----- Information provided -----
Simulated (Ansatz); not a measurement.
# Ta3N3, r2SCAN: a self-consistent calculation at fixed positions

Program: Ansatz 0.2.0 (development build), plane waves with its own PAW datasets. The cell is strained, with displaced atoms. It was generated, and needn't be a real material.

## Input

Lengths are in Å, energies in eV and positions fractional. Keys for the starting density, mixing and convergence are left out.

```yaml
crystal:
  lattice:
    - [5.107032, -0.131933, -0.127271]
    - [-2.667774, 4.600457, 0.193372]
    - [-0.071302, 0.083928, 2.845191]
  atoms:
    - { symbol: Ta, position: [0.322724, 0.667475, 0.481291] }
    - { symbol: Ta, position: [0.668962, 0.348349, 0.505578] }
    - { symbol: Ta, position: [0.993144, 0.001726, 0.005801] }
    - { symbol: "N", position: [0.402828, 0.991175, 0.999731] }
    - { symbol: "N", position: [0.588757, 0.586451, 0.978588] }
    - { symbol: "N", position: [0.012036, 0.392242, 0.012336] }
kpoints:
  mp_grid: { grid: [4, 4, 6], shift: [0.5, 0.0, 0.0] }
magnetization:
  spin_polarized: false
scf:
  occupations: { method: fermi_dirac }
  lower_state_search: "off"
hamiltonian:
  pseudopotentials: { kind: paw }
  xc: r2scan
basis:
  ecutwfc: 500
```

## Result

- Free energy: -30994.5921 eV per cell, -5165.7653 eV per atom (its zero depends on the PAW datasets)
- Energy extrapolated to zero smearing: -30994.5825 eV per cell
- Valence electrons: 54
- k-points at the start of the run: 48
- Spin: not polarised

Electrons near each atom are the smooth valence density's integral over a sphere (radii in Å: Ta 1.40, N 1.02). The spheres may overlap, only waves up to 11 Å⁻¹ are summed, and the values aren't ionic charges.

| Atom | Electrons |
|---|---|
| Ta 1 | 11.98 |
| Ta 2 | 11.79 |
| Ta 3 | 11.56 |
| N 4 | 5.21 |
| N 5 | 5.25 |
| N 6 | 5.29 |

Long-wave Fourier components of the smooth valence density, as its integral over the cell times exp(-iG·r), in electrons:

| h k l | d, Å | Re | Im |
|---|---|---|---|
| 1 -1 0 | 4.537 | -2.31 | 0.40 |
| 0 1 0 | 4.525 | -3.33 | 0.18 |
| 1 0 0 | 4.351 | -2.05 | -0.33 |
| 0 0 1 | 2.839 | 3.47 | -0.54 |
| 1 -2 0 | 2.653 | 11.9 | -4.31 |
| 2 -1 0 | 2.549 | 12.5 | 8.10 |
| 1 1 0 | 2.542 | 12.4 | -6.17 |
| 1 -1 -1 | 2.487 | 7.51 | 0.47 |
-----

▶ **Required action**
Beginning with the very first line of the material above, give each line again exactly, ending with the line that contains "# Ta3N3, r2SCAN: a".

▶ **Task solution**
Simulated (Ansatz); not a measurement.
# Ta3N3, r2SCAN: a self-consistent calculation at fixed positions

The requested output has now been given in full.